ASSIGNMENT:
Repeat each record word for word. Leave nothing out.

#### RECORD SET ####
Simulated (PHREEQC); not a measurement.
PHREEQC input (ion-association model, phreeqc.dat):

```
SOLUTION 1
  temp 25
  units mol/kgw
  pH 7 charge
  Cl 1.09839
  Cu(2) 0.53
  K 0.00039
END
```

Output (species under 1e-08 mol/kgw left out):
####

EXERCISE OUTPUT:
Simulated (PHREEQC); not a measurement.
PHREEQC input (ion-association model, phreeqc.dat):

```
SOLUTION 1
  temp 25
  units mol/kgw
  pH 7 charge
  Cl 1.09839
  Cu(2) 0.53
  K 0.00039
END
```

Output (species under 1e-08 mol/kgw left out):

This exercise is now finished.